REQUIRED ACTION: What is needed is an exact retyping of the records below, from the first line through the line that contains "A: 1.108 eV/Å.".

GIVEN RECORDS:
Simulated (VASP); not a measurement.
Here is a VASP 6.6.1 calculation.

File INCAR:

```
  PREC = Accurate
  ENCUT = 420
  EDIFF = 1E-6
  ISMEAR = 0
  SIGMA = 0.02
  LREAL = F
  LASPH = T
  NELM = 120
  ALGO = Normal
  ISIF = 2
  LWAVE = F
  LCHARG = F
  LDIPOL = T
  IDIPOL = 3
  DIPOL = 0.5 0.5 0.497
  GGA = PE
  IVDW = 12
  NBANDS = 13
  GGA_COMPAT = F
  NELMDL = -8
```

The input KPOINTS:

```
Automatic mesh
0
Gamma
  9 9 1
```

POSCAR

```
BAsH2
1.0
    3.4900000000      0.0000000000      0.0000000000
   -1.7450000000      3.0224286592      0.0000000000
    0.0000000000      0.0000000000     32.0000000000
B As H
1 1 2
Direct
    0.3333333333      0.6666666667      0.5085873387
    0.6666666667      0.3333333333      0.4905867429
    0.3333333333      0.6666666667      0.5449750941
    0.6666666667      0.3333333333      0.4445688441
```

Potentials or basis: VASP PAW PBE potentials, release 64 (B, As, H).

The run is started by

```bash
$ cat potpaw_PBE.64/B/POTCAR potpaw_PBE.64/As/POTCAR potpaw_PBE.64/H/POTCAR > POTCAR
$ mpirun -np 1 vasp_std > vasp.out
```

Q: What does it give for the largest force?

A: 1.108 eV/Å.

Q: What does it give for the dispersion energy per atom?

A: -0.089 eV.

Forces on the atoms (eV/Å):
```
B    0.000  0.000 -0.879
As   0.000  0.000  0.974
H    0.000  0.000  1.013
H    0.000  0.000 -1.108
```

RESPONSE:
Simulated (VASP); not a measurement.
Here is a VASP 6.6.1 calculation.

File INCAR:

```
  PREC = Accurate
  ENCUT = 420
  EDIFF = 1E-6
  ISMEAR = 0
  SIGMA = 0.02
  LREAL = F
  LASPH = T
  NELM = 120
  ALGO = Normal
  ISIF = 2
  LWAVE = F
  LCHARG = F
  LDIPOL = T
  IDIPOL = 3
  DIPOL = 0.5 0.5 0.497
  GGA = PE
  IVDW = 12
  NBANDS = 13
  GGA_COMPAT = F
  NELMDL = -8
```

The input KPOINTS:

```
Automatic mesh
0
Gamma
  9 9 1
```

POSCAR

```
BAsH2
1.0
    3.4900000000      0.0000000000      0.0000000000
   -1.7450000000      3.0224286592      0.0000000000
    0.0000000000      0.0000000000     32.0000000000
B As H
1 1 2
Direct
    0.3333333333      0.6666666667      0.5085873387
    0.6666666667      0.3333333333      0.4905867429
    0.3333333333      0.6666666667      0.5449750941
    0.6666666667      0.3333333333      0.4445688441
```

Potentials or basis: VASP PAW PBE potentials, release 64 (B, As, H).

The run is started by

```bash
$ cat potpaw_PBE.64/B/POTCAR potpaw_PBE.64/As/POTCAR potpaw_PBE.64/H/POTCAR > POTCAR
$ mpirun -np 1 vasp_std > vasp.out
```

Q: What does it give for the largest force?

A: 1.108 eV/Å.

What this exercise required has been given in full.